-=-=-=-=-

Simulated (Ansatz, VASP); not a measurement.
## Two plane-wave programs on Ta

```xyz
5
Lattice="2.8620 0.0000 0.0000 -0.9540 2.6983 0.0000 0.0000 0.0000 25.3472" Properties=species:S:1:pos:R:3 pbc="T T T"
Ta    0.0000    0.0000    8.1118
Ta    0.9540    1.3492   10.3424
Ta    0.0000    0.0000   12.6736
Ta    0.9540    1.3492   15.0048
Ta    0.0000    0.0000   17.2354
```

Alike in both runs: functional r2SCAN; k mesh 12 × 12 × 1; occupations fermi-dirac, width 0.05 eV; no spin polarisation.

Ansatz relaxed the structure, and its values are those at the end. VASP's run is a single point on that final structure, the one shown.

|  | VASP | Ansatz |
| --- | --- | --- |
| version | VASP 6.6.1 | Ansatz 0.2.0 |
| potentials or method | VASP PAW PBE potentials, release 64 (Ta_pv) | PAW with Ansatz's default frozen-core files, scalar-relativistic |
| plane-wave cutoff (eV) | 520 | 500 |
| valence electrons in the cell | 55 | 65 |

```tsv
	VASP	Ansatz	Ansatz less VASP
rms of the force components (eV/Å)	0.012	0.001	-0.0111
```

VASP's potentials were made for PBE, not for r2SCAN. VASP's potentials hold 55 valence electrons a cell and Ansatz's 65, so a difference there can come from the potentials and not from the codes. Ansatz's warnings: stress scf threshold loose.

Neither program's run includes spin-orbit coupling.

-=-=-=-=-

With the first line of the records as the start and the line holding "VASP's potentials were" as the end, please copy exactly those lines and no others.

Simulated (Ansatz, VASP); not a measurement.
## Two plane-wave programs on Ta

```xyz
5
Lattice="2.8620 0.0000 0.0000 -0.9540 2.6983 0.0000 0.0000 0.0000 25.3472" Properties=species:S:1:pos:R:3 pbc="T T T"
Ta    0.0000    0.0000    8.1118
Ta    0.9540    1.3492   10.3424
Ta    0.0000    0.0000   12.6736
Ta    0.9540    1.3492   15.0048
Ta    0.0000    0.0000   17.2354
```

Alike in both runs: functional r2SCAN; k mesh 12 × 12 × 1; occupations fermi-dirac, width 0.05 eV; no spin polarisation.

Ansatz relaxed the structure, and its values are those at the end. VASP's run is a single point on that final structure, the one shown.

|  | VASP | Ansatz |
| --- | --- | --- |
| version | VASP 6.6.1 | Ansatz 0.2.0 |
| potentials or method | VASP PAW PBE potentials, release 64 (Ta_pv) | PAW with Ansatz's default frozen-core files, scalar-relativistic |
| plane-wave cutoff (eV) | 520 | 500 |
| valence electrons in the cell | 55 | 65 |

```tsv
	VASP	Ansatz	Ansatz less VASP
rms of the force components (eV/Å)	0.012	0.001	-0.0111
```

VASP's potentials were made for PBE, not for r2SCAN. VASP's potentials hold 55 valence electrons a cell and Ansatz's 65, so a difference there can come from the potentials and not from the codes. Ansatz's warnings: stress scf threshold loose.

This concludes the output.